*Raw data*
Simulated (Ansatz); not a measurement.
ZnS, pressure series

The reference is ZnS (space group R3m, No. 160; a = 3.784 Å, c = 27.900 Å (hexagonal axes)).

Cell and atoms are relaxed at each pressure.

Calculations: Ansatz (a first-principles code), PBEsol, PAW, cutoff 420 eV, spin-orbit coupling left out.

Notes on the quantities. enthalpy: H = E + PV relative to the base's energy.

*Work request*
Nothing should be dropped or changed, so repeat all of the entries exactly.

*Task output*
Simulated (Ansatz); not a measurement.
ZnS, pressure series

The reference is ZnS (space group R3m, No. 160; a = 3.784 Å, c = 27.900 Å (hexagonal axes)).

Cell and atoms are relaxed at each pressure.

Calculations: Ansatz (a first-principles code), PBEsol, PAW, cutoff 420 eV, spin-orbit coupling left out.

Notes on the quantities. enthalpy: H = E + PV relative to the base's energy.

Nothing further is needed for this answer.